Task item :: Would you retype every record below exactly as written?

--- START ---

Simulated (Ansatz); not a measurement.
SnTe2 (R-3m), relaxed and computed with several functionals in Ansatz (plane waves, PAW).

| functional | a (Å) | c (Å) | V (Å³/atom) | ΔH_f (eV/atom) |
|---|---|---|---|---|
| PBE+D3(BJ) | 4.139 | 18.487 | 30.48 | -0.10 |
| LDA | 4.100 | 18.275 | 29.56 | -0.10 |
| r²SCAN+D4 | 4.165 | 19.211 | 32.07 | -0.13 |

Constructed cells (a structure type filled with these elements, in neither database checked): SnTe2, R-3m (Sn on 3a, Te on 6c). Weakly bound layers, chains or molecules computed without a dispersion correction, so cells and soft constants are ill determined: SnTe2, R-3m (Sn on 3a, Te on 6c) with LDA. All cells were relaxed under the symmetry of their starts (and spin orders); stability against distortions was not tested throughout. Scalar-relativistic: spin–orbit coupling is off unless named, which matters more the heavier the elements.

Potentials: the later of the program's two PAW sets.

--- END ---

Exercise output ::
Simulated (Ansatz); not a measurement.
SnTe2 (R-3m), relaxed and computed with several functionals in Ansatz (plane waves, PAW).

| functional | a (Å) | c (Å) | V (Å³/atom) | ΔH_f (eV/atom) |
|---|---|---|---|---|
| PBE+D3(BJ) | 4.139 | 18.487 | 30.48 | -0.10 |
| LDA | 4.100 | 18.275 | 29.56 | -0.10 |
| r²SCAN+D4 | 4.165 | 19.211 | 32.07 | -0.13 |

Constructed cells (a structure type filled with these elements, in neither database checked): SnTe2, R-3m (Sn on 3a, Te on 6c). Weakly bound layers, chains or molecules computed without a dispersion correction, so cells and soft constants are ill determined: SnTe2, R-3m (Sn on 3a, Te on 6c) with LDA. All cells were relaxed under the symmetry of their starts (and spin orders); stability against distortions was not tested throughout. Scalar-relativistic: spin–orbit coupling is off unless named, which matters more the heavier the elements.

Potentials: the later of the program's two PAW sets.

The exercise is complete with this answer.